_Action item:_ Reproduce every entry word for word.

_Listed records:_
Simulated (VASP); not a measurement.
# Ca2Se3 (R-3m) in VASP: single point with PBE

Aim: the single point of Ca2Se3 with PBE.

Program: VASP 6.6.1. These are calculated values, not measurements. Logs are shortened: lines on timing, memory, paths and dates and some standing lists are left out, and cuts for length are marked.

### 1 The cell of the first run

_Exercise answer:_
Simulated (VASP); not a measurement.
# Ca2Se3 (R-3m) in VASP: single point with PBE

Aim: the single point of Ca2Se3 with PBE.

Program: VASP 6.6.1. These are calculated values, not measurements. Logs are shortened: lines on timing, memory, paths and dates and some standing lists are left out, and cuts for length are marked.

### 1 The cell of the first run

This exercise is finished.